**WORK ORDER**
Write out the full listing, matching it line for line.

....................

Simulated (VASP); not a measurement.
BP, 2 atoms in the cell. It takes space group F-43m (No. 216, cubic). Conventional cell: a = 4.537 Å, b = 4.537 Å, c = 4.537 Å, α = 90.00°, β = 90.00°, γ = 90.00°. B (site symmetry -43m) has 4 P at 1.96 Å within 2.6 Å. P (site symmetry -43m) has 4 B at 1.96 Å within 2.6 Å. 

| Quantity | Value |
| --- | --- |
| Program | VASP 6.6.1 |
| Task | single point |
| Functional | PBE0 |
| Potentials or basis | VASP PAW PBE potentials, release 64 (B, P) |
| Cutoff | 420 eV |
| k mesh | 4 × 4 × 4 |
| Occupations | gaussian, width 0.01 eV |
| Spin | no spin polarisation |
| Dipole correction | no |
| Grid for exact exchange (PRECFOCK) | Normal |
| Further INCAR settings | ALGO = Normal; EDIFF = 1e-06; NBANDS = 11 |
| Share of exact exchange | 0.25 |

....................

**RESPONSE BOX**
Simulated (VASP); not a measurement.
BP, 2 atoms in the cell. It takes space group F-43m (No. 216, cubic). Conventional cell: a = 4.537 Å, b = 4.537 Å, c = 4.537 Å, α = 90.00°, β = 90.00°, γ = 90.00°. B (site symmetry -43m) has 4 P at 1.96 Å within 2.6 Å. P (site symmetry -43m) has 4 B at 1.96 Å within 2.6 Å. 

| Quantity | Value |
| --- | --- |
| Program | VASP 6.6.1 |
| Task | single point |
| Functional | PBE0 |
| Potentials or basis | VASP PAW PBE potentials, release 64 (B, P) |
| Cutoff | 420 eV |
| k mesh | 4 × 4 × 4 |
| Occupations | gaussian, width 0.01 eV |
| Spin | no spin polarisation |
| Dipole correction | no |
| Grid for exact exchange (PRECFOCK) | Normal |
| Further INCAR settings | ALGO = Normal; EDIFF = 1e-06; NBANDS = 11 |
| Share of exact exchange | 0.25 |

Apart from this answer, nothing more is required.